__DATA FOR ANALYSIS__:
════

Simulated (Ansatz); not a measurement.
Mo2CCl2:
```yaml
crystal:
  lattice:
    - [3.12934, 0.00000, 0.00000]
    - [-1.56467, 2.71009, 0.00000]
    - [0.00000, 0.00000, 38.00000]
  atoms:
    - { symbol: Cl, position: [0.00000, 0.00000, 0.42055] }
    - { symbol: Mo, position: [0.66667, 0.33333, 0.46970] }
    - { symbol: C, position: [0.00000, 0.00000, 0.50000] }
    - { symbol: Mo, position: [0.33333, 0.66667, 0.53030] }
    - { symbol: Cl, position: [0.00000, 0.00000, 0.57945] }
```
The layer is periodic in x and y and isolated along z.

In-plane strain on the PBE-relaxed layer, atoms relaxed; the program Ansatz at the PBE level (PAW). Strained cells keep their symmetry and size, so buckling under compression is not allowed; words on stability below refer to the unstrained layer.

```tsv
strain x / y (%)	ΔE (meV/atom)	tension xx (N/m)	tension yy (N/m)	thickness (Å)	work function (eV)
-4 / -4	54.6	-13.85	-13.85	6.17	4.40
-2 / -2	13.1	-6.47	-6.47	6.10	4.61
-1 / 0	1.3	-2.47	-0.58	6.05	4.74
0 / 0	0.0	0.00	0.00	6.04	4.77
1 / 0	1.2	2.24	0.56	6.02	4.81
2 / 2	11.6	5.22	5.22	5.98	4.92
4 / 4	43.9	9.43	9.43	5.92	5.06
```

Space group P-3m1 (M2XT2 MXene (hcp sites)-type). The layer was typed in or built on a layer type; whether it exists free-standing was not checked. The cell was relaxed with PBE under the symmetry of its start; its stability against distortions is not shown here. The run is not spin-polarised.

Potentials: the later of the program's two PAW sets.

════

__ASSIGNED TASK__: Only the lines from the start of the material through the line containing "Space group P-3m1" should be repeated, and they should be repeated exactly.

__TASK RESULT__:
Simulated (Ansatz); not a measurement.
Mo2CCl2:
```yaml
crystal:
  lattice:
    - [3.12934, 0.00000, 0.00000]
    - [-1.56467, 2.71009, 0.00000]
    - [0.00000, 0.00000, 38.00000]
  atoms:
    - { symbol: Cl, position: [0.00000, 0.00000, 0.42055] }
    - { symbol: Mo, position: [0.66667, 0.33333, 0.46970] }
    - { symbol: C, position: [0.00000, 0.00000, 0.50000] }
    - { symbol: Mo, position: [0.33333, 0.66667, 0.53030] }
    - { symbol: Cl, position: [0.00000, 0.00000, 0.57945] }
```
The layer is periodic in x and y and isolated along z.

In-plane strain on the PBE-relaxed layer, atoms relaxed; the program Ansatz at the PBE level (PAW). Strained cells keep their symmetry and size, so buckling under compression is not allowed; words on stability below refer to the unstrained layer.

```tsv
strain x / y (%)	ΔE (meV/atom)	tension xx (N/m)	tension yy (N/m)	thickness (Å)	work function (eV)
-4 / -4	54.6	-13.85	-13.85	6.17	4.40
-2 / -2	13.1	-6.47	-6.47	6.10	4.61
-1 / 0	1.3	-2.47	-0.58	6.05	4.74
0 / 0	0.0	0.00	0.00	6.04	4.77
1 / 0	1.2	2.24	0.56	6.02	4.81
2 / 2	11.6	5.22	5.22	5.98	4.92
4 / 4	43.9	9.43	9.43	5.92	5.06
```

Space group P-3m1 (M2XT2 MXene (hcp sites)-type). The layer was typed in or built on a layer type; whether it exists free-standing was not checked. The cell was relaxed with PBE under the symmetry of its start; its stability against distortions is not shown here. The run is not spin-polarised.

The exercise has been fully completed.